# Exercise
Nothing but the lines from the top of the following entries through the line with "Method: PBE/pcJ-1 I:dyall-v2z" should be printed, exactly as they are.

# Exercise data
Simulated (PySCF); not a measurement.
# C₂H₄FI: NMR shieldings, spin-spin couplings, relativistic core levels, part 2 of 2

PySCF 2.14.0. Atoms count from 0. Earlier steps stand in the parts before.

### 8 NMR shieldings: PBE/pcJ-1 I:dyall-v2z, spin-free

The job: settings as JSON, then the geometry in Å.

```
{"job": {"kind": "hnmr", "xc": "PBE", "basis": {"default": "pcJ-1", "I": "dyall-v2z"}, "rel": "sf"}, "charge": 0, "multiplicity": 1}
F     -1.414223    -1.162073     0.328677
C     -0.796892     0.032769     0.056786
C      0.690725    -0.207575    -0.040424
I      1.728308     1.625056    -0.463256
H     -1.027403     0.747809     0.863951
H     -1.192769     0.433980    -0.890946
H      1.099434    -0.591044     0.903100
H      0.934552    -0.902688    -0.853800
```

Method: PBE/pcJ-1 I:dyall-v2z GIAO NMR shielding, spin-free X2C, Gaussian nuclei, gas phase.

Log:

# Answer section
Simulated (PySCF); not a measurement.
# C₂H₄FI: NMR shieldings, spin-spin couplings, relativistic core levels, part 2 of 2

PySCF 2.14.0. Atoms count from 0. Earlier steps stand in the parts before.

### 8 NMR shieldings: PBE/pcJ-1 I:dyall-v2z, spin-free

The job: settings as JSON, then the geometry in Å.

```
{"job": {"kind": "hnmr", "xc": "PBE", "basis": {"default": "pcJ-1", "I": "dyall-v2z"}, "rel": "sf"}, "charge": 0, "multiplicity": 1}
F     -1.414223    -1.162073     0.328677
C     -0.796892     0.032769     0.056786
C      0.690725    -0.207575    -0.040424
I      1.728308     1.625056    -0.463256
H     -1.027403     0.747809     0.863951
H     -1.192769     0.433980    -0.890946
H      1.099434    -0.591044     0.903100
H      0.934552    -0.902688    -0.853800
```

Method: PBE/pcJ-1 I:dyall-v2z GIAO NMR shielding, spin-free X2C, Gaussian nuclei, gas phase.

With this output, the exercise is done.